Work request >> Copy exactly, please, each line of the data below until the line that contains "# CsAs3Zn4, PBE: a" has been copied, beginning at the top.

Extracted entries >>
===============

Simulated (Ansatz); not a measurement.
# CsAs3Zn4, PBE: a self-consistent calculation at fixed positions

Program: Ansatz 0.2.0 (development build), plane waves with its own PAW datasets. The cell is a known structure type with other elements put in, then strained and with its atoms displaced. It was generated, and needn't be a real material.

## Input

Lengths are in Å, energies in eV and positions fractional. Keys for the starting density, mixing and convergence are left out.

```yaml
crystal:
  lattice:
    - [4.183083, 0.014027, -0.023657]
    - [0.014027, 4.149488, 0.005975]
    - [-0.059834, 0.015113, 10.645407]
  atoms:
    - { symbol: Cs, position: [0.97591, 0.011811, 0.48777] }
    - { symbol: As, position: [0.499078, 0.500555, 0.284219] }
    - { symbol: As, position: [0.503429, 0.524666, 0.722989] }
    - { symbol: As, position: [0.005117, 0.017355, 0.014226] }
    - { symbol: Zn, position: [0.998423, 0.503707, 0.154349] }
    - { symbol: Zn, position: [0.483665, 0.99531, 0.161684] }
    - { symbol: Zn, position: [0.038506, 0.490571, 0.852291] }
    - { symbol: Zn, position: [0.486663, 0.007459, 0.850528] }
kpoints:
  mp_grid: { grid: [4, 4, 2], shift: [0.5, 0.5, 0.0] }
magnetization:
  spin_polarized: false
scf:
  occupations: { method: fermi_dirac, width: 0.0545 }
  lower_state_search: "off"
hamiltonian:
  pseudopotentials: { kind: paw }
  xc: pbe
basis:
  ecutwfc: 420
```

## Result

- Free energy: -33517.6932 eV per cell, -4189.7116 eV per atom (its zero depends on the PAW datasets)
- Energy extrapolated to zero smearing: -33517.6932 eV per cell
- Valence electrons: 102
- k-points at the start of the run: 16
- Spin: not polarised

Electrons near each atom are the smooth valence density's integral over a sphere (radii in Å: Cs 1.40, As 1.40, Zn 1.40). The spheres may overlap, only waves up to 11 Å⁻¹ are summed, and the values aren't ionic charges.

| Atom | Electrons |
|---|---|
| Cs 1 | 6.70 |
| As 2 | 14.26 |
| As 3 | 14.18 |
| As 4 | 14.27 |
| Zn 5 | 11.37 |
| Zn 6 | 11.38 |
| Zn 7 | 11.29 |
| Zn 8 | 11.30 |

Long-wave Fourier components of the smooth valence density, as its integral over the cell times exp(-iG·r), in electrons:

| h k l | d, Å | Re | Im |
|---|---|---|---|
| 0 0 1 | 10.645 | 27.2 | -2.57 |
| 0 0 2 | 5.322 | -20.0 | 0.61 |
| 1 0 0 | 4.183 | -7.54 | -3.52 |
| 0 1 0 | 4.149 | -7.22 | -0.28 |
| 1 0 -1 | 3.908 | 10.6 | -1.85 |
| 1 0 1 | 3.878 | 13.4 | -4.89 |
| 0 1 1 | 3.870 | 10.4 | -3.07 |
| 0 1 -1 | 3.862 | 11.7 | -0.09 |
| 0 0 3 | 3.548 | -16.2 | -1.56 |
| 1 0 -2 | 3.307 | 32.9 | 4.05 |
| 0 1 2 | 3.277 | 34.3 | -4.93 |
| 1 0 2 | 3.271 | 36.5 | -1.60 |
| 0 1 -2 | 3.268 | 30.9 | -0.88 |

===============

Answer space >>
Simulated (Ansatz); not a measurement.
# CsAs3Zn4, PBE: a self-consistent calculation at fixed positions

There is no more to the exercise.